*Action item:*
Up to and including the line containing "Quantum ESPRESSO is", retype each line of the listing below exactly, beginning with the first.

*Data for analysis:*
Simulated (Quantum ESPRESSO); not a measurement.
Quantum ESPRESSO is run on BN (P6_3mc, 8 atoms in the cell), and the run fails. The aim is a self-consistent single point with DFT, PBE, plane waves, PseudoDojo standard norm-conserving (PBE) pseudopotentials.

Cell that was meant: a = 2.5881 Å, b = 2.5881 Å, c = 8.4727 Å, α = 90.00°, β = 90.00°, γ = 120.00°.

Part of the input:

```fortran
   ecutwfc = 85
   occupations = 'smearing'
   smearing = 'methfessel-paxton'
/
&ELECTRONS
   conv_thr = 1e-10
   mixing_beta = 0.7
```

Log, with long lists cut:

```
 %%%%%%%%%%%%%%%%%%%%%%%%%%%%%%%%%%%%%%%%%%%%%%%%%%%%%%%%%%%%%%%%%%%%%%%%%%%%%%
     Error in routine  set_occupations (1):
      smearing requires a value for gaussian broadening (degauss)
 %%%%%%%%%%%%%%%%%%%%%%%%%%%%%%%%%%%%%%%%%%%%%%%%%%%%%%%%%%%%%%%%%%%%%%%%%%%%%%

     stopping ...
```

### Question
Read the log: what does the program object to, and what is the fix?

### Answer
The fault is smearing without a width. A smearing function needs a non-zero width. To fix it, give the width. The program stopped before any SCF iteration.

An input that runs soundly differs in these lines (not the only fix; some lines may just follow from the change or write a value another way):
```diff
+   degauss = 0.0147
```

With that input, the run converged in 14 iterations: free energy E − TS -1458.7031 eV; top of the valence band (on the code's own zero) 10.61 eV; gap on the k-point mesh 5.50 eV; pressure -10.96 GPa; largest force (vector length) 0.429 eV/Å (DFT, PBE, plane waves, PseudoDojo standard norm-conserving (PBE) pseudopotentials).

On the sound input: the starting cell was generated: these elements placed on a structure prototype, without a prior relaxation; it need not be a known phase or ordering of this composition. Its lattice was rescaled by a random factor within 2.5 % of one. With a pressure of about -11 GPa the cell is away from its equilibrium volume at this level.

*Exercise response:*
Simulated (Quantum ESPRESSO); not a measurement.
Quantum ESPRESSO is run on BN (P6_3mc, 8 atoms in the cell), and the run fails. The aim is a self-consistent single point with DFT, PBE, plane waves, PseudoDojo standard norm-conserving (PBE) pseudopotentials.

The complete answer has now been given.